### Records provided
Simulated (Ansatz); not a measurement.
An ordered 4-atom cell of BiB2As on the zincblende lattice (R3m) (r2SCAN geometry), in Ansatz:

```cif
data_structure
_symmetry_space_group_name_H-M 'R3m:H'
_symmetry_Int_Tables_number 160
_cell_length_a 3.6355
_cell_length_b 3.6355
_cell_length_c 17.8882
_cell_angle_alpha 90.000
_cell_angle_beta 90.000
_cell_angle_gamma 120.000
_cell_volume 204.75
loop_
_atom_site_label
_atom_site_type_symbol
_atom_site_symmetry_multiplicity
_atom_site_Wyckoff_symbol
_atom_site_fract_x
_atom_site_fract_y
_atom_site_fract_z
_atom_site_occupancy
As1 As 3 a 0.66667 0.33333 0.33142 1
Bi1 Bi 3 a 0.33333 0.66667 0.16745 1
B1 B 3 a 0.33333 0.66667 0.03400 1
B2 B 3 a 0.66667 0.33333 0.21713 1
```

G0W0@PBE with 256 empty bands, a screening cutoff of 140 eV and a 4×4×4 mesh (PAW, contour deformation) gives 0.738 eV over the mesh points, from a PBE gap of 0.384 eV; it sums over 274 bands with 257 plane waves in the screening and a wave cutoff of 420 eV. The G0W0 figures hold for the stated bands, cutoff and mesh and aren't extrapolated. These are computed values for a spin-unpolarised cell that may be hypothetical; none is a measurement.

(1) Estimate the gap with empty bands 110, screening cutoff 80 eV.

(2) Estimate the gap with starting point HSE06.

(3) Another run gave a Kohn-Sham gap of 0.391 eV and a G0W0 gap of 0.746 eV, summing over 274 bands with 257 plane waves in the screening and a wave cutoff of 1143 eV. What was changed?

### Work request
Set down exactly the lines from the start of the records to the line with "(2) Estimate the". Include that line, and add nothing more.

### Result
Simulated (Ansatz); not a measurement.
An ordered 4-atom cell of BiB2As on the zincblende lattice (R3m) (r2SCAN geometry), in Ansatz:

```cif
data_structure
_symmetry_space_group_name_H-M 'R3m:H'
_symmetry_Int_Tables_number 160
_cell_length_a 3.6355
_cell_length_b 3.6355
_cell_length_c 17.8882
_cell_angle_alpha 90.000
_cell_angle_beta 90.000
_cell_angle_gamma 120.000
_cell_volume 204.75
loop_
_atom_site_label
_atom_site_type_symbol
_atom_site_symmetry_multiplicity
_atom_site_Wyckoff_symbol
_atom_site_fract_x
_atom_site_fract_y
_atom_site_fract_z
_atom_site_occupancy
As1 As 3 a 0.66667 0.33333 0.33142 1
Bi1 Bi 3 a 0.33333 0.66667 0.16745 1
B1 B 3 a 0.33333 0.66667 0.03400 1
B2 B 3 a 0.66667 0.33333 0.21713 1
```

G0W0@PBE with 256 empty bands, a screening cutoff of 140 eV and a 4×4×4 mesh (PAW, contour deformation) gives 0.738 eV over the mesh points, from a PBE gap of 0.384 eV; it sums over 274 bands with 257 plane waves in the screening and a wave cutoff of 420 eV. The G0W0 figures hold for the stated bands, cutoff and mesh and aren't extrapolated. These are computed values for a spin-unpolarised cell that may be hypothetical; none is a measurement.

(1) Estimate the gap with empty bands 110, screening cutoff 80 eV.

(2) Estimate the gap with starting point HSE06.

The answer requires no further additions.